_ _ _ _

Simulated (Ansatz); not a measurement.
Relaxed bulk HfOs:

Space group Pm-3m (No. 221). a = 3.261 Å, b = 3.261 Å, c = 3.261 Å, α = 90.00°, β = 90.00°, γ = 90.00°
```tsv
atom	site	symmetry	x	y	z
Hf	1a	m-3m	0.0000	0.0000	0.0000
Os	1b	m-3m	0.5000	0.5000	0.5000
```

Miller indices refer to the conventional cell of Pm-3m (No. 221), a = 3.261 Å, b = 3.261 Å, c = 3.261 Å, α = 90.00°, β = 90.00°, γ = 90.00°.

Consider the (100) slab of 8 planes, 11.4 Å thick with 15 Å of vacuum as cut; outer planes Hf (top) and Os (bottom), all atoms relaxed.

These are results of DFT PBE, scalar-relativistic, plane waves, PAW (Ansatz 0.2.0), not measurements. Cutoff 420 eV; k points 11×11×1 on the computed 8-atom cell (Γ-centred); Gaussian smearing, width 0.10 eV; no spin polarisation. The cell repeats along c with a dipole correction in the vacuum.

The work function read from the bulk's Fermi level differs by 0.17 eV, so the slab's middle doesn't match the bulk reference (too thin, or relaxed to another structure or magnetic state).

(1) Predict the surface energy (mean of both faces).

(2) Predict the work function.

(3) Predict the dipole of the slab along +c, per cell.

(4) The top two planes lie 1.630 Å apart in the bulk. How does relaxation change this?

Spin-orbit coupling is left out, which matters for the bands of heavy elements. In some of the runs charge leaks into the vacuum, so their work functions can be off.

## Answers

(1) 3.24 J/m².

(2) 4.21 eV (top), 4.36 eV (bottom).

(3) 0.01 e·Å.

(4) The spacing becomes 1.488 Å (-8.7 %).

_ _ _ _

Requirement
Reproduce the listing above exactly as far as the line with "Consider the (100)", that line included.

Exercise output
Simulated (Ansatz); not a measurement.
Relaxed bulk HfOs:

Space group Pm-3m (No. 221). a = 3.261 Å, b = 3.261 Å, c = 3.261 Å, α = 90.00°, β = 90.00°, γ = 90.00°
```tsv
atom	site	symmetry	x	y	z
Hf	1a	m-3m	0.0000	0.0000	0.0000
Os	1b	m-3m	0.5000	0.5000	0.5000
```

Miller indices refer to the conventional cell of Pm-3m (No. 221), a = 3.261 Å, b = 3.261 Å, c = 3.261 Å, α = 90.00°, β = 90.00°, γ = 90.00°.

Consider the (100) slab of 8 planes, 11.4 Å thick with 15 Å of vacuum as cut; outer planes Hf (top) and Os (bottom), all atoms relaxed.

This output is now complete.